*** Opening Dataset extract ***
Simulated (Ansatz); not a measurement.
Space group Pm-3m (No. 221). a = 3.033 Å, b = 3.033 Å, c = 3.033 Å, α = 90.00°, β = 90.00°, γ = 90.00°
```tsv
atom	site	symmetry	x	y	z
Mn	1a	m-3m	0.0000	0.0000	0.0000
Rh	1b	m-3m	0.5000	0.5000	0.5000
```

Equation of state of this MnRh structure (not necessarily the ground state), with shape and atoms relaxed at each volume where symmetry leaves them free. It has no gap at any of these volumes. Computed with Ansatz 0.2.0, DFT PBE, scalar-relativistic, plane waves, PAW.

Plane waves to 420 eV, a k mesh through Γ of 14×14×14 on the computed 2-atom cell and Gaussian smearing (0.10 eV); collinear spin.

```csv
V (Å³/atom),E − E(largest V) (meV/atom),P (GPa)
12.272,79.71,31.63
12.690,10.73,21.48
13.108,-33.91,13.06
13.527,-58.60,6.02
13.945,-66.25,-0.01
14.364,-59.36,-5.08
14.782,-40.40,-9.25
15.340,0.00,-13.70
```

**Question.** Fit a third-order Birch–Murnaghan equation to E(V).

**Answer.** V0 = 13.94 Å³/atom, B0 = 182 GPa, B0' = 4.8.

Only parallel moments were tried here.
*** Closing Dataset extract ***

Repeat the material word for word from its opening line up to and including the line containing "Equation of state".

### Written reply:
Simulated (Ansatz); not a measurement.
Space group Pm-3m (No. 221). a = 3.033 Å, b = 3.033 Å, c = 3.033 Å, α = 90.00°, β = 90.00°, γ = 90.00°
```tsv
atom	site	symmetry	x	y	z
Mn	1a	m-3m	0.0000	0.0000	0.0000
Rh	1b	m-3m	0.5000	0.5000	0.5000
```

Equation of state of this MnRh structure (not necessarily the ground state), with shape and atoms relaxed at each volume where symmetry leaves them free. It has no gap at any of these volumes. Computed with Ansatz 0.2.0, DFT PBE, scalar-relativistic, plane waves, PAW.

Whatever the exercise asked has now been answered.